--- Data records ---
______

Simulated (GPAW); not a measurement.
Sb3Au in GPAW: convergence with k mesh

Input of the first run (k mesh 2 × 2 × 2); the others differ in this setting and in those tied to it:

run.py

______

The full listing needs to be output again, exactly as it reads.

Simulated (GPAW); not a measurement.
Sb3Au in GPAW: convergence with k mesh

Input of the first run (k mesh 2 × 2 × 2); the others differ in this setting and in those tied to it:

run.py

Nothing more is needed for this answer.